» Work instruction
What is needed is the complete listing, repeated exactly.

» Information
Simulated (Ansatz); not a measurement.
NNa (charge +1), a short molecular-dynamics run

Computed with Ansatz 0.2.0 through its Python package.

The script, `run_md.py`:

» Exercise response
Simulated (Ansatz); not a measurement.
NNa (charge +1), a short molecular-dynamics run

Computed with Ansatz 0.2.0 through its Python package.

The script, `run_md.py`:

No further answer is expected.